Study material
┌──

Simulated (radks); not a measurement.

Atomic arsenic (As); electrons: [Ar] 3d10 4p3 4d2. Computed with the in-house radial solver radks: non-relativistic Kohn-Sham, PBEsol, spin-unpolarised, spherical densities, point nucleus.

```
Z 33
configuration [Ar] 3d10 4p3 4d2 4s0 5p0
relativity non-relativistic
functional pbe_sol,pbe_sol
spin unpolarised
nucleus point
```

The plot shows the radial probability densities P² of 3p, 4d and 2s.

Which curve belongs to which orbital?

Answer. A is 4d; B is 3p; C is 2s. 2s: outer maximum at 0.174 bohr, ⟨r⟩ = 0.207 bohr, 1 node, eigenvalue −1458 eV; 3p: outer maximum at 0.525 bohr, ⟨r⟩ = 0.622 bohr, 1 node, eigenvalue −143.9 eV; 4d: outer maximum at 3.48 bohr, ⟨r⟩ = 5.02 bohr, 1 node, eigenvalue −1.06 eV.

└──

Work request
Give back the entire listing exactly as it was written.

Solution
Simulated (radks); not a measurement.

Atomic arsenic (As); electrons: [Ar] 3d10 4p3 4d2. Computed with the in-house radial solver radks: non-relativistic Kohn-Sham, PBEsol, spin-unpolarised, spherical densities, point nucleus.

```
Z 33
configuration [Ar] 3d10 4p3 4d2 4s0 5p0
relativity non-relativistic
functional pbe_sol,pbe_sol
spin unpolarised
nucleus point
```

The plot shows the radial probability densities P² of 3p, 4d and 2s.

Which curve belongs to which orbital?

Answer. A is 4d; B is 3p; C is 2s. 2s: outer maximum at 0.174 bohr, ⟨r⟩ = 0.207 bohr, 1 node, eigenvalue −1458 eV; 3p: outer maximum at 0.525 bohr, ⟨r⟩ = 0.622 bohr, 1 node, eigenvalue −143.9 eV; 4d: outer maximum at 3.48 bohr, ⟨r⟩ = 5.02 bohr, 1 node, eigenvalue −1.06 eV.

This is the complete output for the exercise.